====

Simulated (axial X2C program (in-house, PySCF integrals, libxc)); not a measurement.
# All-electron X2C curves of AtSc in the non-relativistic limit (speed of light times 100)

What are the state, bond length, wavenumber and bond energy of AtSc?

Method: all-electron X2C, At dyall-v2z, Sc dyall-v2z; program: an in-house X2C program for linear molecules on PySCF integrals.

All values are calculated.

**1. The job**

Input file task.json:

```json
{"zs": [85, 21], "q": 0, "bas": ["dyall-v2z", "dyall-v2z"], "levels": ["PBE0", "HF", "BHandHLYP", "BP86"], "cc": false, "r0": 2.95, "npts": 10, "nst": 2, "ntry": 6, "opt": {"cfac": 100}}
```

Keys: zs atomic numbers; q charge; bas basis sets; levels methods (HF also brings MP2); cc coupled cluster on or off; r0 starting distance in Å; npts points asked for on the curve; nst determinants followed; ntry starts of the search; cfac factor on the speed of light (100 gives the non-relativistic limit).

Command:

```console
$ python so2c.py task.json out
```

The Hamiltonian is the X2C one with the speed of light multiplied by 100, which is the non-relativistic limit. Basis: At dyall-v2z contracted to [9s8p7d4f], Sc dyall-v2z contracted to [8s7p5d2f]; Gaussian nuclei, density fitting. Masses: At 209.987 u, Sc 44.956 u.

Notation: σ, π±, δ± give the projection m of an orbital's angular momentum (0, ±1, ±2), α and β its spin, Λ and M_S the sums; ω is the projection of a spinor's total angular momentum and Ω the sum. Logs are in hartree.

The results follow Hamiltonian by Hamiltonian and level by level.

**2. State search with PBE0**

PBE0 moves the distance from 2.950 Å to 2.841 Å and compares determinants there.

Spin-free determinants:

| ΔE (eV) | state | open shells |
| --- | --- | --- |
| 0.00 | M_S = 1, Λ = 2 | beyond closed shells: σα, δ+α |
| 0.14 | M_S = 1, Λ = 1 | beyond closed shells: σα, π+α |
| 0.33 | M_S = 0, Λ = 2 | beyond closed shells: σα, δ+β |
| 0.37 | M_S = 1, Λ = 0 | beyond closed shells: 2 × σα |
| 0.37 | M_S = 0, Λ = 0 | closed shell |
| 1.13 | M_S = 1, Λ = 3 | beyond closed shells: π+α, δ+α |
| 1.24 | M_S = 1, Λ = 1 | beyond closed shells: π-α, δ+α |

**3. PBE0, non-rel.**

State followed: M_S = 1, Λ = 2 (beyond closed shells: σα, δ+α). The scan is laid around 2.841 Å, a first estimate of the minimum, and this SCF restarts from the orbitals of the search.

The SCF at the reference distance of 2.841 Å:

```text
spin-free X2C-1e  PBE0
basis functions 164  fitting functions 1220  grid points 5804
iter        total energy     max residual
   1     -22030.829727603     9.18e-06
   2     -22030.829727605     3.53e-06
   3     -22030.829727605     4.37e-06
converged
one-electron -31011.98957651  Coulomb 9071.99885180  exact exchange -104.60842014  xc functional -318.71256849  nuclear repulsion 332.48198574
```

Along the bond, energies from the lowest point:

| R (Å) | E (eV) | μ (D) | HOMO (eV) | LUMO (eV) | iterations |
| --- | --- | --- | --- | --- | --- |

====

**WORK ITEM:** Stopping at the line containing "closed shell |", please repeat exactly every line from the very start of the entries, that line included, and nothing more.

**TASK RESPONSE:**
Simulated (axial X2C program (in-house, PySCF integrals, libxc)); not a measurement.
# All-electron X2C curves of AtSc in the non-relativistic limit (speed of light times 100)

What are the state, bond length, wavenumber and bond energy of AtSc?

Method: all-electron X2C, At dyall-v2z, Sc dyall-v2z; program: an in-house X2C program for linear molecules on PySCF integrals.

All values are calculated.

**1. The job**

Input file task.json:

```json
{"zs": [85, 21], "q": 0, "bas": ["dyall-v2z", "dyall-v2z"], "levels": ["PBE0", "HF", "BHandHLYP", "BP86"], "cc": false, "r0": 2.95, "npts": 10, "nst": 2, "ntry": 6, "opt": {"cfac": 100}}
```

Keys: zs atomic numbers; q charge; bas basis sets; levels methods (HF also brings MP2); cc coupled cluster on or off; r0 starting distance in Å; npts points asked for on the curve; nst determinants followed; ntry starts of the search; cfac factor on the speed of light (100 gives the non-relativistic limit).

Command:

```console
$ python so2c.py task.json out
```

The Hamiltonian is the X2C one with the speed of light multiplied by 100, which is the non-relativistic limit. Basis: At dyall-v2z contracted to [9s8p7d4f], Sc dyall-v2z contracted to [8s7p5d2f]; Gaussian nuclei, density fitting. Masses: At 209.987 u, Sc 44.956 u.

Notation: σ, π±, δ± give the projection m of an orbital's angular momentum (0, ±1, ±2), α and β its spin, Λ and M_S the sums; ω is the projection of a spinor's total angular momentum and Ω the sum. Logs are in hartree.

The results follow Hamiltonian by Hamiltonian and level by level.

**2. State search with PBE0**

PBE0 moves the distance from 2.950 Å to 2.841 Å and compares determinants there.

Spin-free determinants:

| ΔE (eV) | state | open shells |
| --- | --- | --- |
| 0.00 | M_S = 1, Λ = 2 | beyond closed shells: σα, δ+α |
| 0.14 | M_S = 1, Λ = 1 | beyond closed shells: σα, π+α |
| 0.33 | M_S = 0, Λ = 2 | beyond closed shells: σα, δ+β |
| 0.37 | M_S = 1, Λ = 0 | beyond closed shells: 2 × σα |
| 0.37 | M_S = 0, Λ = 0 | closed shell |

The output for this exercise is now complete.